■ **EXTRACTED RECORDS**:
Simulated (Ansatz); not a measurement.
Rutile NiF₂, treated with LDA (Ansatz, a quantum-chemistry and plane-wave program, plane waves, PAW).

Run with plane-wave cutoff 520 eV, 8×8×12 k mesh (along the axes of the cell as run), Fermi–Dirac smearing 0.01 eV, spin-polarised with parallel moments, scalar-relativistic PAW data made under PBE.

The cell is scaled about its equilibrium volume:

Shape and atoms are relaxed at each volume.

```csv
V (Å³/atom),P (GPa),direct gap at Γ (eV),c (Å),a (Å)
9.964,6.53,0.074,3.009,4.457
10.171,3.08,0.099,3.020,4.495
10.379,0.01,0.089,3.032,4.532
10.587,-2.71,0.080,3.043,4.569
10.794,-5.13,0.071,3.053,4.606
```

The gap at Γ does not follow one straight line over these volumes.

■ **EXERCISE**:
In full and without edits, return the listing.

■ **PROBLEM SOLUTION**:
Simulated (Ansatz); not a measurement.
Rutile NiF₂, treated with LDA (Ansatz, a quantum-chemistry and plane-wave program, plane waves, PAW).

Run with plane-wave cutoff 520 eV, 8×8×12 k mesh (along the axes of the cell as run), Fermi–Dirac smearing 0.01 eV, spin-polarised with parallel moments, scalar-relativistic PAW data made under PBE.

The cell is scaled about its equilibrium volume:

Shape and atoms are relaxed at each volume.

```csv
V (Å³/atom),P (GPa),direct gap at Γ (eV),c (Å),a (Å)
9.964,6.53,0.074,3.009,4.457
10.171,3.08,0.099,3.020,4.495
10.379,0.01,0.089,3.032,4.532
10.587,-2.71,0.080,3.043,4.569
10.794,-5.13,0.071,3.053,4.606
```

The gap at Γ does not follow one straight line over these volumes.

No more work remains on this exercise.